# # #

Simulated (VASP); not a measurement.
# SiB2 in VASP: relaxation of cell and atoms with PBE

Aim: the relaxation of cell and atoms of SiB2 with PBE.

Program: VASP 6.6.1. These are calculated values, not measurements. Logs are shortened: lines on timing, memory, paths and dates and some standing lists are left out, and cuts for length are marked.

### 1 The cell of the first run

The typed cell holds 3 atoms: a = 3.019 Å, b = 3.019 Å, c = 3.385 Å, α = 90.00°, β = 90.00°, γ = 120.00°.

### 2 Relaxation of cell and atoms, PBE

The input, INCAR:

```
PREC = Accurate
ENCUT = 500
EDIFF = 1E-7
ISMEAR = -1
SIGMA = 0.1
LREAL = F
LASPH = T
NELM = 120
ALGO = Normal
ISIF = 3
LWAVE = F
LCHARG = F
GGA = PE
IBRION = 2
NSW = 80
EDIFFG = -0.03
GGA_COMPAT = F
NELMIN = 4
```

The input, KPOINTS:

# # #

**Activity**: Reproduce the material while keeping each line exactly as it was written.

**Answer box**:
Simulated (VASP); not a measurement.
# SiB2 in VASP: relaxation of cell and atoms with PBE

Aim: the relaxation of cell and atoms of SiB2 with PBE.

Program: VASP 6.6.1. These are calculated values, not measurements. Logs are shortened: lines on timing, memory, paths and dates and some standing lists are left out, and cuts for length are marked.

### 1 The cell of the first run

The typed cell holds 3 atoms: a = 3.019 Å, b = 3.019 Å, c = 3.385 Å, α = 90.00°, β = 90.00°, γ = 120.00°.

### 2 Relaxation of cell and atoms, PBE

The input, INCAR:

```
PREC = Accurate
ENCUT = 500
EDIFF = 1E-7
ISMEAR = -1
SIGMA = 0.1
LREAL = F
LASPH = T
NELM = 120
ALGO = Normal
ISIF = 3
LWAVE = F
LCHARG = F
GGA = PE
IBRION = 2
NSW = 80
EDIFFG = -0.03
GGA_COMPAT = F
NELMIN = 4
```

The input, KPOINTS:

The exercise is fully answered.